**Exercise data**
== == ==

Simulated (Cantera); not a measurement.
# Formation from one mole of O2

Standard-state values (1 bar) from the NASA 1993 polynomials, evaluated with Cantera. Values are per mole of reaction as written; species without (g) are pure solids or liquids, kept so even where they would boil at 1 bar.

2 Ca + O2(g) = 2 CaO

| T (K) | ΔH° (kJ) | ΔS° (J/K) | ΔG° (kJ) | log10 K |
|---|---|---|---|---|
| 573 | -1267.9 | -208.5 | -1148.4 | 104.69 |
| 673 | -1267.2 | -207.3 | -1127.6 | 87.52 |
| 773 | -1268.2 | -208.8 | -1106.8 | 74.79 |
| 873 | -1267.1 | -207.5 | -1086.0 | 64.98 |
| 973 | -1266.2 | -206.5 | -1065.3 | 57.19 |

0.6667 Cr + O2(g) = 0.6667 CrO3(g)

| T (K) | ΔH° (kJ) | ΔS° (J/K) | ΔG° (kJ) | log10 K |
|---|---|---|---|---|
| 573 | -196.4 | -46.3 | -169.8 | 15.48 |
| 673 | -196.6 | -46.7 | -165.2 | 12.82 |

== == ==

**Activity**
Would you return each entry exactly as it reads?

**Response**
Simulated (Cantera); not a measurement.
# Formation from one mole of O2

Standard-state values (1 bar) from the NASA 1993 polynomials, evaluated with Cantera. Values are per mole of reaction as written; species without (g) are pure solids or liquids, kept so even where they would boil at 1 bar.

2 Ca + O2(g) = 2 CaO

| T (K) | ΔH° (kJ) | ΔS° (J/K) | ΔG° (kJ) | log10 K |
|---|---|---|---|---|
| 573 | -1267.9 | -208.5 | -1148.4 | 104.69 |
| 673 | -1267.2 | -207.3 | -1127.6 | 87.52 |
| 773 | -1268.2 | -208.8 | -1106.8 | 74.79 |
| 873 | -1267.1 | -207.5 | -1086.0 | 64.98 |
| 973 | -1266.2 | -206.5 | -1065.3 | 57.19 |

0.6667 Cr + O2(g) = 0.6667 CrO3(g)

| T (K) | ΔH° (kJ) | ΔS° (J/K) | ΔG° (kJ) | log10 K |
|---|---|---|---|---|
| 573 | -196.4 | -46.3 | -169.8 | 15.48 |
| 673 | -196.6 | -46.7 | -165.2 | 12.82 |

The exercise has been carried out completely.